Please set down the records exactly, keeping every line.

-- RECORDS PROVIDED follows --

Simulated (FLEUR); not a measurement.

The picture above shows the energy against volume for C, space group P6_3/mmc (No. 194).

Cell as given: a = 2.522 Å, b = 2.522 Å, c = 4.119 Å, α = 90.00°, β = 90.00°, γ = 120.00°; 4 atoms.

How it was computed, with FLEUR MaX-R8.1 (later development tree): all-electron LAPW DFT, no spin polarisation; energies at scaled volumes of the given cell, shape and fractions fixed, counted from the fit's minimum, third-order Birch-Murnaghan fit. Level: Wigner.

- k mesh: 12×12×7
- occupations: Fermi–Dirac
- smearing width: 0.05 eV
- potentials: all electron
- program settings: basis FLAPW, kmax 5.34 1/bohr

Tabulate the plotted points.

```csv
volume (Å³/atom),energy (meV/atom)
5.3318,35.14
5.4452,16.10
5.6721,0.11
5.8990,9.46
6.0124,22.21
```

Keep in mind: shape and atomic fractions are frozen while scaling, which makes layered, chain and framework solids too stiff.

-- RECORDS PROVIDED concluded --

◆ **EXPECTED ANSWER**:
Simulated (FLEUR); not a measurement.

The picture above shows the energy against volume for C, space group P6_3/mmc (No. 194).

Cell as given: a = 2.522 Å, b = 2.522 Å, c = 4.119 Å, α = 90.00°, β = 90.00°, γ = 120.00°; 4 atoms.

How it was computed, with FLEUR MaX-R8.1 (later development tree): all-electron LAPW DFT, no spin polarisation; energies at scaled volumes of the given cell, shape and fractions fixed, counted from the fit's minimum, third-order Birch-Murnaghan fit. Level: Wigner.

- k mesh: 12×12×7
- occupations: Fermi–Dirac
- smearing width: 0.05 eV
- potentials: all electron
- program settings: basis FLAPW, kmax 5.34 1/bohr

Tabulate the plotted points.

```csv
volume (Å³/atom),energy (meV/atom)
5.3318,35.14
5.4452,16.10
5.6721,0.11
5.8990,9.46
6.0124,22.21
```

Keep in mind: shape and atomic fractions are frozen while scaling, which makes layered, chain and framework solids too stiff.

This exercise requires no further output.